### Requirement
From the entries that follow, copy exactly the lines beginning at the line holding "What does the picture show?" and continuing through the line holding "The species is".

### Stored data
+ + +

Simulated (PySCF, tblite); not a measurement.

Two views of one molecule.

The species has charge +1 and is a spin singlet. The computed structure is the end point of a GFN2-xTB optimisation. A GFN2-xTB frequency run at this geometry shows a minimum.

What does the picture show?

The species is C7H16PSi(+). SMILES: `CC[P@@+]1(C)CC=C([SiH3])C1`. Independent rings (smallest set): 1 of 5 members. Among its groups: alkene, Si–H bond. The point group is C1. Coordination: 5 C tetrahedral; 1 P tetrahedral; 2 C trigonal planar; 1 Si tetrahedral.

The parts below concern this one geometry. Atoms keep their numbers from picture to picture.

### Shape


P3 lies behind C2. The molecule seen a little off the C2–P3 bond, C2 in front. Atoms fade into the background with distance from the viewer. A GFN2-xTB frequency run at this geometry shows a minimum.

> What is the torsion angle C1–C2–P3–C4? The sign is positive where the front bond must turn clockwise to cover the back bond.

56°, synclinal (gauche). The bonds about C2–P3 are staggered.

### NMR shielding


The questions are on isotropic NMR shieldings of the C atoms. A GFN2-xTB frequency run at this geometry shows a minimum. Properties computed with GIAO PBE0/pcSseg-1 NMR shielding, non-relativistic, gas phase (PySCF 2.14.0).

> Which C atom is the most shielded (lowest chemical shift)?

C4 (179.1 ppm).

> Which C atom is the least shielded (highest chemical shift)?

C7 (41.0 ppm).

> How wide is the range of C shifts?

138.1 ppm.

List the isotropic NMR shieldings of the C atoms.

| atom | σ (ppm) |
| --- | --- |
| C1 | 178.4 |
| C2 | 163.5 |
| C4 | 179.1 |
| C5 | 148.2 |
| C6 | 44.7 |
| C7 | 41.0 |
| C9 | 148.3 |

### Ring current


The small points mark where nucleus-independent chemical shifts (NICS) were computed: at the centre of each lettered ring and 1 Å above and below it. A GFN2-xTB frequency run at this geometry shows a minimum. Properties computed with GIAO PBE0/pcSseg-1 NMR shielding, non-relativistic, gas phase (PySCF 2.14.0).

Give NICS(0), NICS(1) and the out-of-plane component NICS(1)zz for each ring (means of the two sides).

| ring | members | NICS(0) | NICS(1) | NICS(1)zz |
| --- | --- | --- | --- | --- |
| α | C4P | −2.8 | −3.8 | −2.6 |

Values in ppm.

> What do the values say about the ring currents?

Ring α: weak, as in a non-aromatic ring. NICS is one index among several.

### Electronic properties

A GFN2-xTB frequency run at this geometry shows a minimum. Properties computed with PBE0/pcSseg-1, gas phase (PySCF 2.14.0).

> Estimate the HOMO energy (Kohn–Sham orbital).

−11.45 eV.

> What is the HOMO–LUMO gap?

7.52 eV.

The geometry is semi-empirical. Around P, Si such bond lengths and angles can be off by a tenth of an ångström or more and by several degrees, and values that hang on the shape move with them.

+ + +

### Reply
What does the picture show?

The species is C7H16PSi(+). SMILES: `CC[P@@+]1(C)CC=C([SiH3])C1`. Independent rings (smallest set): 1 of 5 members. Among its groups: alkene, Si–H bond. The point group is C1. Coordination: 5 C tetrahedral; 1 P tetrahedral; 2 C trigonal planar; 1 Si tetrahedral.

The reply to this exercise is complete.